__Stored data__.
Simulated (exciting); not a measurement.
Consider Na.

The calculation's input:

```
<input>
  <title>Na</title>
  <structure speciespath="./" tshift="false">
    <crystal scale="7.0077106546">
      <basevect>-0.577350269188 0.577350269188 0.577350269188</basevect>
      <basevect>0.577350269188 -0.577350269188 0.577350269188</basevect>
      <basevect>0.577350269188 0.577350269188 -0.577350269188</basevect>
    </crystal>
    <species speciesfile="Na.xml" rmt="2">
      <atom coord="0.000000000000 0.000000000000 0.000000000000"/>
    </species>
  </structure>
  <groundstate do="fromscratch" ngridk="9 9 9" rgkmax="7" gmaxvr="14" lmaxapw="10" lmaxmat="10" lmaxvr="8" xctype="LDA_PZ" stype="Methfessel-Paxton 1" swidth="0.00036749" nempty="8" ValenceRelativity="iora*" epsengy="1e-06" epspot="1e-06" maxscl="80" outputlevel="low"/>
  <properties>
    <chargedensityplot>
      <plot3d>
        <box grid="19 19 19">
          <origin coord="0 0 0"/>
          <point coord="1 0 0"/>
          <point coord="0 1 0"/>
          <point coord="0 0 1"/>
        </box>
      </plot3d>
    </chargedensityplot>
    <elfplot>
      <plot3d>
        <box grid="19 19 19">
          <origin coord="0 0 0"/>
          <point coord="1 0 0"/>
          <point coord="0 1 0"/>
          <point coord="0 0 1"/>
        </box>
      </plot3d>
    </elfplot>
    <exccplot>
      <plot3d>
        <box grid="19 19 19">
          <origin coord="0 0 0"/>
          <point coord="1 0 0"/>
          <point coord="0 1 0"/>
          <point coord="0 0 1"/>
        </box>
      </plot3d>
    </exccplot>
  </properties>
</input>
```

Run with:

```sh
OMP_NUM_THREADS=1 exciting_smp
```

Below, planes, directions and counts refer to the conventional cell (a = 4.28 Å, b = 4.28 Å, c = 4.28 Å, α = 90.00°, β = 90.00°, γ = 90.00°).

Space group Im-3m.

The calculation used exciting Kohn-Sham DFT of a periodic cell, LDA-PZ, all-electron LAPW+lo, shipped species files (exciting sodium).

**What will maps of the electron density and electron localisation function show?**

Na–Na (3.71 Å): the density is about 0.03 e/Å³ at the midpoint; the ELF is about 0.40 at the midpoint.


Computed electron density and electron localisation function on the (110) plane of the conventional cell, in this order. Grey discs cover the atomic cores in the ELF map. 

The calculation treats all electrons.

__Required action__. Set down, from the entries above, exactly the lines from the one with "localisation function show?**" up to and including the one with "Computed electron density", and no other lines.

__Task response__.
**What will maps of the electron density and electron localisation function show?**

Na–Na (3.71 Å): the density is about 0.03 e/Å³ at the midpoint; the ELF is about 0.40 at the midpoint.


Computed electron density and electron localisation function on the (110) plane of the conventional cell, in this order. Grey discs cover the atomic cores in the ELF map. 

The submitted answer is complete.